[[ Excerpted records open ]]
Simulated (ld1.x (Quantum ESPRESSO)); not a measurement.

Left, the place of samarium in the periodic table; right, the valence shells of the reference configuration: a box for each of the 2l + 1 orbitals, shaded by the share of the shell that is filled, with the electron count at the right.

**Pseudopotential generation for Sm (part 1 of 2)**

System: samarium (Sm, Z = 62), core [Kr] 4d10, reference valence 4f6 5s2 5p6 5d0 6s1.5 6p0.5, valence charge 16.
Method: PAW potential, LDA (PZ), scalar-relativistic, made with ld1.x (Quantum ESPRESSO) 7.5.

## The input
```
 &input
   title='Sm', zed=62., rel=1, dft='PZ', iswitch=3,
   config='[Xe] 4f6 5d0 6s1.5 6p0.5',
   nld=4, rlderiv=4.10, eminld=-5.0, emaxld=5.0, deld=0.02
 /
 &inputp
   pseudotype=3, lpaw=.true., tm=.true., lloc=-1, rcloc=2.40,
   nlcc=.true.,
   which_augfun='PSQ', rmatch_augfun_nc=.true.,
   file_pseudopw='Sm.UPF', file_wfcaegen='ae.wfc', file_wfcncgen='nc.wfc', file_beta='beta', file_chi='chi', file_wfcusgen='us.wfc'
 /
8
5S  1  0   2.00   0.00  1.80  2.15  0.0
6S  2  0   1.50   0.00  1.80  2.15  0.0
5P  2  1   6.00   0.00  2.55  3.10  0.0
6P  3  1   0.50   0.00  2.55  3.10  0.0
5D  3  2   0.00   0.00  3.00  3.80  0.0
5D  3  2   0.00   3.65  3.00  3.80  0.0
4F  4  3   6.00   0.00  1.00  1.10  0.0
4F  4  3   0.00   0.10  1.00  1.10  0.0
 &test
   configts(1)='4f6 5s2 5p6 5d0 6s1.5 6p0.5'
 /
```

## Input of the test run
[[ Excerpted records closed ]]

**Brief**
From the first line of the data above through the line containing "Left, the place", repeat each line exactly, and add nothing.

**Result**
Simulated (ld1.x (Quantum ESPRESSO)); not a measurement.

Left, the place of samarium in the periodic table; right, the valence shells of the reference configuration: a box for each of the 2l + 1 orbitals, shaded by the share of the shell that is filled, with the electron count at the right.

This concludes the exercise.